Output the listing below verbatim, from its first line to its last.

Source material:

::::::::

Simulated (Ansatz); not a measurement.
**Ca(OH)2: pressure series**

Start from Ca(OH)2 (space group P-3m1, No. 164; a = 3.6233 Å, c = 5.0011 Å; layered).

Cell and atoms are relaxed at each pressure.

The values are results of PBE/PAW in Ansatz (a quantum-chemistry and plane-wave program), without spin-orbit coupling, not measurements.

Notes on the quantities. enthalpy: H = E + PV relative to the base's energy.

::::::::

Response box:
Simulated (Ansatz); not a measurement.
**Ca(OH)2: pressure series**

Start from Ca(OH)2 (space group P-3m1, No. 164; a = 3.6233 Å, c = 5.0011 Å; layered).

Cell and atoms are relaxed at each pressure.

The values are results of PBE/PAW in Ansatz (a quantum-chemistry and plane-wave program), without spin-orbit coupling, not measurements.

Notes on the quantities. enthalpy: H = E + PV relative to the base's energy.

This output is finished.